*** Block opens ***

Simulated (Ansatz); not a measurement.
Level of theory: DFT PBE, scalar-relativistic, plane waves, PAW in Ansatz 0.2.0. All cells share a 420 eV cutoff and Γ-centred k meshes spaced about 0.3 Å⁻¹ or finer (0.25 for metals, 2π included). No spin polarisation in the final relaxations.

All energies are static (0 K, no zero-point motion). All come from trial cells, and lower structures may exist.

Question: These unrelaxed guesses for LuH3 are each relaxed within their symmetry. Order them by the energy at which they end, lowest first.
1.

*** Block closes ***

Action item
Reproduce the data. Match each line exactly.

Answer section
Simulated (Ansatz); not a measurement.
Level of theory: DFT PBE, scalar-relativistic, plane waves, PAW in Ansatz 0.2.0. All cells share a 420 eV cutoff and Γ-centred k meshes spaced about 0.3 Å⁻¹ or finer (0.25 for metals, 2π included). No spin polarisation in the final relaxations.

All energies are static (0 K, no zero-point motion). All come from trial cells, and lower structures may exist.

Question: These unrelaxed guesses for LuH3 are each relaxed within their symmetry. Order them by the energy at which they end, lowest first.
1.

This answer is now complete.